● RECORDS PROVIDED:
^^^^
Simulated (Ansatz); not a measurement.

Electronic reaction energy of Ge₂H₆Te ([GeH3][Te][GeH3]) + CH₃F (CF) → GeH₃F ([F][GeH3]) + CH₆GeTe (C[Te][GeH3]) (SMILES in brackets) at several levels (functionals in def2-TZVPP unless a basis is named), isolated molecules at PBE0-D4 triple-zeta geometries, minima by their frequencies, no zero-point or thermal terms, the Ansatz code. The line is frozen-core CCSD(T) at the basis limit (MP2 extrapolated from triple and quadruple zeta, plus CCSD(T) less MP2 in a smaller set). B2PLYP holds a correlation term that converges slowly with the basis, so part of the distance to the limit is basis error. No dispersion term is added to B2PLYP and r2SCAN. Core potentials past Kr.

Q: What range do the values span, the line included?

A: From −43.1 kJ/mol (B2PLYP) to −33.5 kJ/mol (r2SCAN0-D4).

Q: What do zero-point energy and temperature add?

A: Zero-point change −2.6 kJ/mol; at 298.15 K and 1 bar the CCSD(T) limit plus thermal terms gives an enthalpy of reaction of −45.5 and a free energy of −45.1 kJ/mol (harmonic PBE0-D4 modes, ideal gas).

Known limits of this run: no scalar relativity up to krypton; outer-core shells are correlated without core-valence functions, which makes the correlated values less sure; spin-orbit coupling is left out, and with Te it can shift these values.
^^^^

● WORK REQUEST: The first line of the records begins the span, and the line containing "Q: What do zero-point" ends it. Reproduce that span exactly, both ends included.

● ANSWER SPACE:
Simulated (Ansatz); not a measurement.

Electronic reaction energy of Ge₂H₆Te ([GeH3][Te][GeH3]) + CH₃F (CF) → GeH₃F ([F][GeH3]) + CH₆GeTe (C[Te][GeH3]) (SMILES in brackets) at several levels (functionals in def2-TZVPP unless a basis is named), isolated molecules at PBE0-D4 triple-zeta geometries, minima by their frequencies, no zero-point or thermal terms, the Ansatz code. The line is frozen-core CCSD(T) at the basis limit (MP2 extrapolated from triple and quadruple zeta, plus CCSD(T) less MP2 in a smaller set). B2PLYP holds a correlation term that converges slowly with the basis, so part of the distance to the limit is basis error. No dispersion term is added to B2PLYP and r2SCAN. Core potentials past Kr.

Q: What range do the values span, the line included?

A: From −43.1 kJ/mol (B2PLYP) to −33.5 kJ/mol (r2SCAN0-D4).

Q: What do zero-point energy and temperature add?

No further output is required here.